==============================

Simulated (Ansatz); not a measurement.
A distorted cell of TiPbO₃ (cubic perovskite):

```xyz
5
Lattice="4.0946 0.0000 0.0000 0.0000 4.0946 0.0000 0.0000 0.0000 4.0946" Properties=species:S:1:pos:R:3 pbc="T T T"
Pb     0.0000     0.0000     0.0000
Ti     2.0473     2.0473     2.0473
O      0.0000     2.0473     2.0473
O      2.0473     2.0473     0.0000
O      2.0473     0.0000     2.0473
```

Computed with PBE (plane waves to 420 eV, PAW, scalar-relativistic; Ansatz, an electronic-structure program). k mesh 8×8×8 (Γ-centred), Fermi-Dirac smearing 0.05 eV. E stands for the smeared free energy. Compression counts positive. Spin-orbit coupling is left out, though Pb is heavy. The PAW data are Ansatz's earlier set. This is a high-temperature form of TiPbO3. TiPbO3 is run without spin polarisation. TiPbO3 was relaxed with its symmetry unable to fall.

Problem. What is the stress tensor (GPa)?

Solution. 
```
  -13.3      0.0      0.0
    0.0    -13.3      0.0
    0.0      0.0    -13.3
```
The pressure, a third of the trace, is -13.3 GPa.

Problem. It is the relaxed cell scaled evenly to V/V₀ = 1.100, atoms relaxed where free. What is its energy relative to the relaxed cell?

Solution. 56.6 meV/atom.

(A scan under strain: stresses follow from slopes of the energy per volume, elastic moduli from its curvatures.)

==============================

Exercise
The expected answer is the complete material, restated exactly.

Exercise output
Simulated (Ansatz); not a measurement.
A distorted cell of TiPbO₃ (cubic perovskite):

```xyz
5
Lattice="4.0946 0.0000 0.0000 0.0000 4.0946 0.0000 0.0000 0.0000 4.0946" Properties=species:S:1:pos:R:3 pbc="T T T"
Pb     0.0000     0.0000     0.0000
Ti     2.0473     2.0473     2.0473
O      0.0000     2.0473     2.0473
O      2.0473     2.0473     0.0000
O      2.0473     0.0000     2.0473
```

Computed with PBE (plane waves to 420 eV, PAW, scalar-relativistic; Ansatz, an electronic-structure program). k mesh 8×8×8 (Γ-centred), Fermi-Dirac smearing 0.05 eV. E stands for the smeared free energy. Compression counts positive. Spin-orbit coupling is left out, though Pb is heavy. The PAW data are Ansatz's earlier set. This is a high-temperature form of TiPbO3. TiPbO3 is run without spin polarisation. TiPbO3 was relaxed with its symmetry unable to fall.

Problem. What is the stress tensor (GPa)?

Solution. 
```
  -13.3      0.0      0.0
    0.0    -13.3      0.0
    0.0      0.0    -13.3
```
The pressure, a third of the trace, is -13.3 GPa.

Problem. It is the relaxed cell scaled evenly to V/V₀ = 1.100, atoms relaxed where free. What is its energy relative to the relaxed cell?

Solution. 56.6 meV/atom.

(A scan under strain: stresses follow from slopes of the energy per volume, elastic moduli from its curvatures.)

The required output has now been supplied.